WORK ITEM: The lines from the start of the records through the one containing "PbS with Te" are to be restated word for word; please include both ends.

━━━ GIVEN RECORDS

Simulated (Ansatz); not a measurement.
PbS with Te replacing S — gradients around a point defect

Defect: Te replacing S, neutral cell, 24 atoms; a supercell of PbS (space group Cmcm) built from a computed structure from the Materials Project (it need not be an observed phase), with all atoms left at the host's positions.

━━━━━━

YOUR SOLUTION:
Simulated (Ansatz); not a measurement.
PbS with Te replacing S — gradients around a point defect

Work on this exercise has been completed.